[Work instruction]:
Retype, exactly as they appear below, the lines between the line holding "The cell is" and the line holding "With 37 valence", both ends included.

######

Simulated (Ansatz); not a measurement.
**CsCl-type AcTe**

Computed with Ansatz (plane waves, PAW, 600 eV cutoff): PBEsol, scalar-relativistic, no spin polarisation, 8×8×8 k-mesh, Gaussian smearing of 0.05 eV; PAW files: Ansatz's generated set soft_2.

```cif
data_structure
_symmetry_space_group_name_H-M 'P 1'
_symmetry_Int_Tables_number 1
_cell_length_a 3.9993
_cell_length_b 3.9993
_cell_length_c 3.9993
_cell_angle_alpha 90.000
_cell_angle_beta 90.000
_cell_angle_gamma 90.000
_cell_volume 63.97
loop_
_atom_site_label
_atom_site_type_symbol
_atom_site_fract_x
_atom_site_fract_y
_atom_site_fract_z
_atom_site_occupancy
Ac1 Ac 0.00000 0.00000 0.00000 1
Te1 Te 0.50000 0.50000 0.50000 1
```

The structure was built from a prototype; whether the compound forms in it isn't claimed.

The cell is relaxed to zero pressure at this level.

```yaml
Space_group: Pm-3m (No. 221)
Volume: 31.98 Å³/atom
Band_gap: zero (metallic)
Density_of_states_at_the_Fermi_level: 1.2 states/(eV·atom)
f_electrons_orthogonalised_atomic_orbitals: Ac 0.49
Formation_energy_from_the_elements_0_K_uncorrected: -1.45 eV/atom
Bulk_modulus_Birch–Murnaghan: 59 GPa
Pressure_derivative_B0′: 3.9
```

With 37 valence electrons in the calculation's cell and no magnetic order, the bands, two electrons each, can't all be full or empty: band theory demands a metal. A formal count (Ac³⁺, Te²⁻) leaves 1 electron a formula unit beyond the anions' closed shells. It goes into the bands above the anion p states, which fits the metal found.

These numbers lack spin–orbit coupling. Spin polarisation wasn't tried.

######

[Your solution]:
The cell is relaxed to zero pressure at this level.

```yaml
Space_group: Pm-3m (No. 221)
Volume: 31.98 Å³/atom
Band_gap: zero (metallic)
Density_of_states_at_the_Fermi_level: 1.2 states/(eV·atom)
f_electrons_orthogonalised_atomic_orbitals: Ac 0.49
Formation_energy_from_the_elements_0_K_uncorrected: -1.45 eV/atom
Bulk_modulus_Birch–Murnaghan: 59 GPa
Pressure_derivative_B0′: 3.9
```

With 37 valence electrons in the calculation's cell and no magnetic order, the bands, two electrons each, can't all be full or empty: band theory demands a metal. A formal count (Ac³⁺, Te²⁻) leaves 1 electron a formula unit beyond the anions' closed shells. It goes into the bands above the anion p states, which fits the metal found.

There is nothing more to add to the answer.